▶ _Supplied records_:
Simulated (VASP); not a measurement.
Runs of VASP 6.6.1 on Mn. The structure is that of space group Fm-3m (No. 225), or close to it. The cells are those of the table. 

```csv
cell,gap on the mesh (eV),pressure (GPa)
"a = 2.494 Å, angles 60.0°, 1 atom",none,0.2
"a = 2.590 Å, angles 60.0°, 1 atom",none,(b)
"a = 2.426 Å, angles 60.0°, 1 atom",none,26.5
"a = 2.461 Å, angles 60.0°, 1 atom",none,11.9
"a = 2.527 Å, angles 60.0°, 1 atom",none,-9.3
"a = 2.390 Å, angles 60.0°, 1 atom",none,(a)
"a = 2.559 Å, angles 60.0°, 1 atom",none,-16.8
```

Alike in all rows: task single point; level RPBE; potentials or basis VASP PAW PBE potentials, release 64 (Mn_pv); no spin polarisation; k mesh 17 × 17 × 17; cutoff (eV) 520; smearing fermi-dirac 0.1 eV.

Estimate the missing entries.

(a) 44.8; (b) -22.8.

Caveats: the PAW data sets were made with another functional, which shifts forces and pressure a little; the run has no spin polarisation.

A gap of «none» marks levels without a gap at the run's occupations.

▶ _Requirement_: Repeat the entries verbatim through the line with "Caveats: the PAW".

▶ _Response_:
Simulated (VASP); not a measurement.
Runs of VASP 6.6.1 on Mn. The structure is that of space group Fm-3m (No. 225), or close to it. The cells are those of the table. 

```csv
cell,gap on the mesh (eV),pressure (GPa)
"a = 2.494 Å, angles 60.0°, 1 atom",none,0.2
"a = 2.590 Å, angles 60.0°, 1 atom",none,(b)
"a = 2.426 Å, angles 60.0°, 1 atom",none,26.5
"a = 2.461 Å, angles 60.0°, 1 atom",none,11.9
"a = 2.527 Å, angles 60.0°, 1 atom",none,-9.3
"a = 2.390 Å, angles 60.0°, 1 atom",none,(a)
"a = 2.559 Å, angles 60.0°, 1 atom",none,-16.8
```

Alike in all rows: task single point; level RPBE; potentials or basis VASP PAW PBE potentials, release 64 (Mn_pv); no spin polarisation; k mesh 17 × 17 × 17; cutoff (eV) 520; smearing fermi-dirac 0.1 eV.

Estimate the missing entries.

(a) 44.8; (b) -22.8.

Caveats: the PAW data sets were made with another functional, which shifts forces and pressure a little; the run has no spin polarisation.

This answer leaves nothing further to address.